————

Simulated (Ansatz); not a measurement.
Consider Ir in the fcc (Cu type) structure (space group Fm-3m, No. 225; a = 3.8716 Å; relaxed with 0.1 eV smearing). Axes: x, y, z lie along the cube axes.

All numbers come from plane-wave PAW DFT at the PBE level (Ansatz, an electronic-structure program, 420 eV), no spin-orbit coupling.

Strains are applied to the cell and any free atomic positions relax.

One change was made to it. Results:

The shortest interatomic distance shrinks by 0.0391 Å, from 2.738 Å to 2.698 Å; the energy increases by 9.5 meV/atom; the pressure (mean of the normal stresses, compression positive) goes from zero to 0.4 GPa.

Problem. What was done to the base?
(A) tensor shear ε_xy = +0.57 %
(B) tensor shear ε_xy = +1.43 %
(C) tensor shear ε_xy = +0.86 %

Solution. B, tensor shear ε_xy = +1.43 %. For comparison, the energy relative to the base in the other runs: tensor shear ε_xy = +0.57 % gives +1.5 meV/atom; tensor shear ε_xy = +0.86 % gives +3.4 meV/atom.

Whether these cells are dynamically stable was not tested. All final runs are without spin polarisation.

————

Work task
Up to and including the line that contains "Solution. B, tensor", output the records above exactly, beginning with their first line.

Response area
Simulated (Ansatz); not a measurement.
Consider Ir in the fcc (Cu type) structure (space group Fm-3m, No. 225; a = 3.8716 Å; relaxed with 0.1 eV smearing). Axes: x, y, z lie along the cube axes.

All numbers come from plane-wave PAW DFT at the PBE level (Ansatz, an electronic-structure program, 420 eV), no spin-orbit coupling.

Strains are applied to the cell and any free atomic positions relax.

One change was made to it. Results:

The shortest interatomic distance shrinks by 0.0391 Å, from 2.738 Å to 2.698 Å; the energy increases by 9.5 meV/atom; the pressure (mean of the normal stresses, compression positive) goes from zero to 0.4 GPa.

Problem. What was done to the base?
(A) tensor shear ε_xy = +0.57 %
(B) tensor shear ε_xy = +1.43 %
(C) tensor shear ε_xy = +0.86 %

Solution. B, tensor shear ε_xy = +1.43 %. For comparison, the energy relative to the base in the other runs: tensor shear ε_xy = +0.57 % gives +1.5 meV/atom; tensor shear ε_xy = +0.86 % gives +3.4 meV/atom.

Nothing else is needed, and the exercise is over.